Start of Provided material
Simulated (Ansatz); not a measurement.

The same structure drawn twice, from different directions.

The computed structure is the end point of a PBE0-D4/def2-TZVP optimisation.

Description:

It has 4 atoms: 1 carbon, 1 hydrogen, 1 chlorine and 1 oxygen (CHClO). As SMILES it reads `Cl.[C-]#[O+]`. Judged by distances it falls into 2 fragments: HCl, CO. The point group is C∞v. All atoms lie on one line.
End of Provided material

### Exercise
The entries above should be repeated exactly, every one of them.

### Expected answer
Simulated (Ansatz); not a measurement.

The same structure drawn twice, from different directions.

The computed structure is the end point of a PBE0-D4/def2-TZVP optimisation.

Description:

It has 4 atoms: 1 carbon, 1 hydrogen, 1 chlorine and 1 oxygen (CHClO). As SMILES it reads `Cl.[C-]#[O+]`. Judged by distances it falls into 2 fragments: HCl, CO. The point group is C∞v. All atoms lie on one line.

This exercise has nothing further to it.